# EXCERPTED DATA
________________________

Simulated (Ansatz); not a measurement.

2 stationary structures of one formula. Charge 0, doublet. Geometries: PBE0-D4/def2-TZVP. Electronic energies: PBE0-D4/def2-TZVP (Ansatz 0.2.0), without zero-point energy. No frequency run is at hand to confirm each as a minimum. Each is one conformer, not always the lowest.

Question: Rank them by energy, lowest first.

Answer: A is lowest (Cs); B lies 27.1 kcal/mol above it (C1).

________________________

# ASSIGNED TASK
Please transcribe only the lines in the records above running from the line that has "2 stationary structures" through the line that has "Question: Rank them by energy, lowest first.", both included, exactly as they appear.

# TASK OUTPUT
2 stationary structures of one formula. Charge 0, doublet. Geometries: PBE0-D4/def2-TZVP. Electronic energies: PBE0-D4/def2-TZVP (Ansatz 0.2.0), without zero-point energy. No frequency run is at hand to confirm each as a minimum. Each is one conformer, not always the lowest.

Question: Rank them by energy, lowest first.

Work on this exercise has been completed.